EXCERPTED DATA >>

★ ★ ★

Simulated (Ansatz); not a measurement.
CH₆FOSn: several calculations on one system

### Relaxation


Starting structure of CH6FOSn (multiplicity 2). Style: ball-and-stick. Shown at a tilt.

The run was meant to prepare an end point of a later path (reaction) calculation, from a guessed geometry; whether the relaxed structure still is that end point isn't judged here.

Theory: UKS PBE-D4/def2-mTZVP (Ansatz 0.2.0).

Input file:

★ ★ ★

WORK ORDER >> Write the listing out once more, keeping each word as it is.

WORKED SOLUTION >>
Simulated (Ansatz); not a measurement.
CH₆FOSn: several calculations on one system

### Relaxation


Starting structure of CH6FOSn (multiplicity 2). Style: ball-and-stick. Shown at a tilt.

The run was meant to prepare an end point of a later path (reaction) calculation, from a guessed geometry; whether the relaxed structure still is that end point isn't judged here.

Theory: UKS PBE-D4/def2-mTZVP (Ansatz 0.2.0).

Input file:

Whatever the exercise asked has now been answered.